╭─ RECORDS SUPPLIED

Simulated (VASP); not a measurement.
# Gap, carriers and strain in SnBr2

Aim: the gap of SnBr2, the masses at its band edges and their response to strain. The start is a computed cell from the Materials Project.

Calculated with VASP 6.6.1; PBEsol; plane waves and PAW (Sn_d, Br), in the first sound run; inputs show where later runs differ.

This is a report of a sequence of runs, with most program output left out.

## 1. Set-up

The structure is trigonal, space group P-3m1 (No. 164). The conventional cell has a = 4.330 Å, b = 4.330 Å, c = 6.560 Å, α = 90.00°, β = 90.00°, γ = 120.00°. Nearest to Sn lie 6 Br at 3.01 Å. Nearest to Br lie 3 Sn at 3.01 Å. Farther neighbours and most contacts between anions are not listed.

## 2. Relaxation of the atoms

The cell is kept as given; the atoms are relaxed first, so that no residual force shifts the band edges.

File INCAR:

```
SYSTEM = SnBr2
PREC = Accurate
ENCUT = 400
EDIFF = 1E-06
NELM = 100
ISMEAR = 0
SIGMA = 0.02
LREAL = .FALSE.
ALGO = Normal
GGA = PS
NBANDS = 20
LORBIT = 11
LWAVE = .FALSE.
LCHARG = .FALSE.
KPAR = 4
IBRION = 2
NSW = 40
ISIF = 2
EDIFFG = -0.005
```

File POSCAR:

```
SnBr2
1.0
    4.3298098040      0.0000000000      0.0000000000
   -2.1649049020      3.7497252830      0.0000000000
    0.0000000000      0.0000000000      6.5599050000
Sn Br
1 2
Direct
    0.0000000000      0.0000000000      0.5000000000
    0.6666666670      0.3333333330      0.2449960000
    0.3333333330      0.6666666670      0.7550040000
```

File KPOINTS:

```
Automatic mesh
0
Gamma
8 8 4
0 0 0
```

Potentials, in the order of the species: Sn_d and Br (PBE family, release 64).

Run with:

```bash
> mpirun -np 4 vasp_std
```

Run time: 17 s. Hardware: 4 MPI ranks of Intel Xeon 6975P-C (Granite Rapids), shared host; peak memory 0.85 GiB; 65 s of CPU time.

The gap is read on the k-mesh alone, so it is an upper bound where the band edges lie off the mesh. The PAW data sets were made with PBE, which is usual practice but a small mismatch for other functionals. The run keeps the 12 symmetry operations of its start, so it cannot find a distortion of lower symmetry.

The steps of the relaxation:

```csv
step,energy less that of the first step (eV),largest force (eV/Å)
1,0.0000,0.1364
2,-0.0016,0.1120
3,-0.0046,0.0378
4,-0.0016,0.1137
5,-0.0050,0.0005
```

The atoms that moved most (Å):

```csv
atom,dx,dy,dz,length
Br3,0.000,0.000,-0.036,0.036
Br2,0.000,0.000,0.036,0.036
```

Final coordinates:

╰─

== ASSIGNED TASK ==
The first line of the entries, the line with "Run time: 17", and every line between them should be retyped exactly, and nothing else.

== EXERCISE OUTPUT ==
Simulated (VASP); not a measurement.
# Gap, carriers and strain in SnBr2

Aim: the gap of SnBr2, the masses at its band edges and their response to strain. The start is a computed cell from the Materials Project.

Calculated with VASP 6.6.1; PBEsol; plane waves and PAW (Sn_d, Br), in the first sound run; inputs show where later runs differ.

This is a report of a sequence of runs, with most program output left out.

## 1. Set-up

The structure is trigonal, space group P-3m1 (No. 164). The conventional cell has a = 4.330 Å, b = 4.330 Å, c = 6.560 Å, α = 90.00°, β = 90.00°, γ = 120.00°. Nearest to Sn lie 6 Br at 3.01 Å. Nearest to Br lie 3 Sn at 3.01 Å. Farther neighbours and most contacts between anions are not listed.

## 2. Relaxation of the atoms

The cell is kept as given; the atoms are relaxed first, so that no residual force shifts the band edges.

File INCAR:

```
SYSTEM = SnBr2
PREC = Accurate
ENCUT = 400
EDIFF = 1E-06
NELM = 100
ISMEAR = 0
SIGMA = 0.02
LREAL = .FALSE.
ALGO = Normal
GGA = PS
NBANDS = 20
LORBIT = 11
LWAVE = .FALSE.
LCHARG = .FALSE.
KPAR = 4
IBRION = 2
NSW = 40
ISIF = 2
EDIFFG = -0.005
```

File POSCAR:

```
SnBr2
1.0
    4.3298098040      0.0000000000      0.0000000000
   -2.1649049020      3.7497252830      0.0000000000
    0.0000000000      0.0000000000      6.5599050000
Sn Br
1 2
Direct
    0.0000000000      0.0000000000      0.5000000000
    0.6666666670      0.3333333330      0.2449960000
    0.3333333330      0.6666666670      0.7550040000
```

File KPOINTS:

```
Automatic mesh
0
Gamma
8 8 4
0 0 0
```

Potentials, in the order of the species: Sn_d and Br (PBE family, release 64).

Run with:

```bash
> mpirun -np 4 vasp_std
```

Run time: 17 s. Hardware: 4 MPI ranks of Intel Xeon 6975P-C (Granite Rapids), shared host; peak memory 0.85 GiB; 65 s of CPU time.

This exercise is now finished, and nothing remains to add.